REQUIREMENT » Each line from the start of the data below through the one containing "## 1. The starting structure" must be reproduced exactly.

-------------------------

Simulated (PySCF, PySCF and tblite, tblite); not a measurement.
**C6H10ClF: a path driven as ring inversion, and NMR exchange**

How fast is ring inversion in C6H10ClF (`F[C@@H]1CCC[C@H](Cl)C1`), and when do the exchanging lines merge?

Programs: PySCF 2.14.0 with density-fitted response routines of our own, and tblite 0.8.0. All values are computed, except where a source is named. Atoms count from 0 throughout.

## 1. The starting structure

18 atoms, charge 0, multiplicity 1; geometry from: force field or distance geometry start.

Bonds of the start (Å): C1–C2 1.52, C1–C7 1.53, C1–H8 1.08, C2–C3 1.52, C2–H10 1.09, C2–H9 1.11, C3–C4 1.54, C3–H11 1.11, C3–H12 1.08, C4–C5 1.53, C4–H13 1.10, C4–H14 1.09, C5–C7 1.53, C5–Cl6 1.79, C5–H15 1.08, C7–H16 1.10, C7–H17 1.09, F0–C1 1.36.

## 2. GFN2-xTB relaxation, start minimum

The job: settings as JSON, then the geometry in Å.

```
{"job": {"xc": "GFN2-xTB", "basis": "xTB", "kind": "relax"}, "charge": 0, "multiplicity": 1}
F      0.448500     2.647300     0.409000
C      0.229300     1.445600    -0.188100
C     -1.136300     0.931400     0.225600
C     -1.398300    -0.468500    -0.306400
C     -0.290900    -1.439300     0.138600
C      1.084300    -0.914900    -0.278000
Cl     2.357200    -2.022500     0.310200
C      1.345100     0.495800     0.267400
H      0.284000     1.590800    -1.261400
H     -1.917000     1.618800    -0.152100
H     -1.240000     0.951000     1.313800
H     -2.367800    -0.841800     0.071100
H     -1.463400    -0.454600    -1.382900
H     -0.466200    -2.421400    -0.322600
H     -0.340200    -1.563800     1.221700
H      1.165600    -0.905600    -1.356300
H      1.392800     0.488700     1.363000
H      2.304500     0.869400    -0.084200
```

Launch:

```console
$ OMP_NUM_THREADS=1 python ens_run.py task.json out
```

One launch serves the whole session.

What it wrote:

-------------------------

EXERCISE SOLUTION »
Simulated (PySCF, PySCF and tblite, tblite); not a measurement.
**C6H10ClF: a path driven as ring inversion, and NMR exchange**

How fast is ring inversion in C6H10ClF (`F[C@@H]1CCC[C@H](Cl)C1`), and when do the exchanging lines merge?

Programs: PySCF 2.14.0 with density-fitted response routines of our own, and tblite 0.8.0. All values are computed, except where a source is named. Atoms count from 0 throughout.

## 1. The starting structure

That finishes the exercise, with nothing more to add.